Take the entries that follow and return exactly the lines from the one holding "shared host |" through the one holding "Spin–orbit coupling is", both included. Nothing else is needed.

(Data section)
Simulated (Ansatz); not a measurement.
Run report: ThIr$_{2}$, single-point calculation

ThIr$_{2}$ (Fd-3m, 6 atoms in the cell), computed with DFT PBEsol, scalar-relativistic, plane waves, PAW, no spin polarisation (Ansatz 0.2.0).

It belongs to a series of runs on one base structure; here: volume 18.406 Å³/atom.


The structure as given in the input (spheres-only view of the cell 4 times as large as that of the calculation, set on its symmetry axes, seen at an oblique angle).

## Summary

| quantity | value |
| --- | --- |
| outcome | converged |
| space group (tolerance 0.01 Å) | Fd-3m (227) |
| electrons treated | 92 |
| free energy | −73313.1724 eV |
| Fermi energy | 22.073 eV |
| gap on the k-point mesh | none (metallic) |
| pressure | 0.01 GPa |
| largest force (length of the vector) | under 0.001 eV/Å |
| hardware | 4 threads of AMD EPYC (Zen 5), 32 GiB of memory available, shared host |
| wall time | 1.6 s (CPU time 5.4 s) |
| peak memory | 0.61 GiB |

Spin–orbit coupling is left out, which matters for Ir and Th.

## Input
(End Data section)

- [Exercise output]
| hardware | 4 threads of AMD EPYC (Zen 5), 32 GiB of memory available, shared host |
| wall time | 1.6 s (CPU time 5.4 s) |
| peak memory | 0.61 GiB |

Spin–orbit coupling is left out, which matters for Ir and Th.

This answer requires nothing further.